**ACTION ITEM:** Repeat the material exactly, leaving no line out.

**DATA:**
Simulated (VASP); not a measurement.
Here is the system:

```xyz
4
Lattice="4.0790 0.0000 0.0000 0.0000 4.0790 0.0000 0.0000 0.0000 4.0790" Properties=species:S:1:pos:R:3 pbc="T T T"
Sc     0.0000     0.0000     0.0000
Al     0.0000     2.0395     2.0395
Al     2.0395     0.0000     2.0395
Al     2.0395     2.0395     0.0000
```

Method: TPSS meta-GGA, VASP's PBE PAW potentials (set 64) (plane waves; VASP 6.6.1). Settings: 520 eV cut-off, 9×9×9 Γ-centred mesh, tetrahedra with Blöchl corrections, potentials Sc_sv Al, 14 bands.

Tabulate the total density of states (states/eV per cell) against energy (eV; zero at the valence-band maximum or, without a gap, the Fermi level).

**RESPONSE BOX:**
Simulated (VASP); not a measurement.
Here is the system:

```xyz
4
Lattice="4.0790 0.0000 0.0000 0.0000 4.0790 0.0000 0.0000 0.0000 4.0790" Properties=species:S:1:pos:R:3 pbc="T T T"
Sc     0.0000     0.0000     0.0000
Al     0.0000     2.0395     2.0395
Al     2.0395     0.0000     2.0395
Al     2.0395     2.0395     0.0000
```

Method: TPSS meta-GGA, VASP's PBE PAW potentials (set 64) (plane waves; VASP 6.6.1). Settings: 520 eV cut-off, 9×9×9 Γ-centred mesh, tetrahedra with Blöchl corrections, potentials Sc_sv Al, 14 bands.

Tabulate the total density of states (states/eV per cell) against energy (eV; zero at the valence-band maximum or, without a gap, the Fermi level).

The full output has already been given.